Extracted data:
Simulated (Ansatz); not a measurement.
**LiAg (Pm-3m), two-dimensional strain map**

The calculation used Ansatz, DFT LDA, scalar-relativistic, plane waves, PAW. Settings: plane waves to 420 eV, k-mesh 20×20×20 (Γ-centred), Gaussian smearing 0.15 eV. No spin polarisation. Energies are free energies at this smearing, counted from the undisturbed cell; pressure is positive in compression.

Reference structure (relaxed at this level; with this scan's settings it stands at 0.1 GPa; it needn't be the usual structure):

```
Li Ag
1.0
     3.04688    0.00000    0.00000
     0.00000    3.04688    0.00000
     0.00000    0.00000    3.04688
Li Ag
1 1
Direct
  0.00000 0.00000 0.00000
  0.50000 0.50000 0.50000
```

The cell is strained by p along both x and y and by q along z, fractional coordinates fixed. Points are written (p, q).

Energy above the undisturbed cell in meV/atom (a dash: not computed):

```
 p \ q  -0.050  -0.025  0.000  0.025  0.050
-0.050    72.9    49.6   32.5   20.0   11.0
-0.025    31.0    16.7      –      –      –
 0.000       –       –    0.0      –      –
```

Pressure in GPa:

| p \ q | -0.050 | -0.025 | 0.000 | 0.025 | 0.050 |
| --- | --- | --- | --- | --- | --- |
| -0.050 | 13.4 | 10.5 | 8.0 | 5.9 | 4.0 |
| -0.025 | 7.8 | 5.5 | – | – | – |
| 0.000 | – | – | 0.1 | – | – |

Work task:
The full listing above should be transcribed exactly.

Written solution:
Simulated (Ansatz); not a measurement.
**LiAg (Pm-3m), two-dimensional strain map**

The calculation used Ansatz, DFT LDA, scalar-relativistic, plane waves, PAW. Settings: plane waves to 420 eV, k-mesh 20×20×20 (Γ-centred), Gaussian smearing 0.15 eV. No spin polarisation. Energies are free energies at this smearing, counted from the undisturbed cell; pressure is positive in compression.

Reference structure (relaxed at this level; with this scan's settings it stands at 0.1 GPa; it needn't be the usual structure):

```
Li Ag
1.0
     3.04688    0.00000    0.00000
     0.00000    3.04688    0.00000
     0.00000    0.00000    3.04688
Li Ag
1 1
Direct
  0.00000 0.00000 0.00000
  0.50000 0.50000 0.50000
```

The cell is strained by p along both x and y and by q along z, fractional coordinates fixed. Points are written (p, q).

Energy above the undisturbed cell in meV/atom (a dash: not computed):

```
 p \ q  -0.050  -0.025  0.000  0.025  0.050
-0.050    72.9    49.6   32.5   20.0   11.0
-0.025    31.0    16.7      –      –      –
 0.000       –       –    0.0      –      –
```

Pressure in GPa:

| p \ q | -0.050 | -0.025 | 0.000 | 0.025 | 0.050 |
| --- | --- | --- | --- | --- | --- |
| -0.050 | 13.4 | 10.5 | 8.0 | 5.9 | 4.0 |
| -0.025 | 7.8 | 5.5 | – | – | – |
| 0.000 | – | – | 0.1 | – | – |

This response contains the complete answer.